▶ **Work request**
Nothing may be changed. Give the entries below again exactly.

+++

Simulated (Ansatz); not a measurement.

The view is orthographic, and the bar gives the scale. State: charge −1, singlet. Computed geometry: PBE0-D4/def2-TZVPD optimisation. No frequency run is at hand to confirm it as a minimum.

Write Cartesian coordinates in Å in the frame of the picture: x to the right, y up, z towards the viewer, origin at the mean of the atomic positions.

+++

▶ **Result**
Simulated (Ansatz); not a measurement.

The view is orthographic, and the bar gives the scale. State: charge −1, singlet. Computed geometry: PBE0-D4/def2-TZVPD optimisation. No frequency run is at hand to confirm it as a minimum.

Write Cartesian coordinates in Å in the frame of the picture: x to the right, y up, z towards the viewer, origin at the mean of the atomic positions.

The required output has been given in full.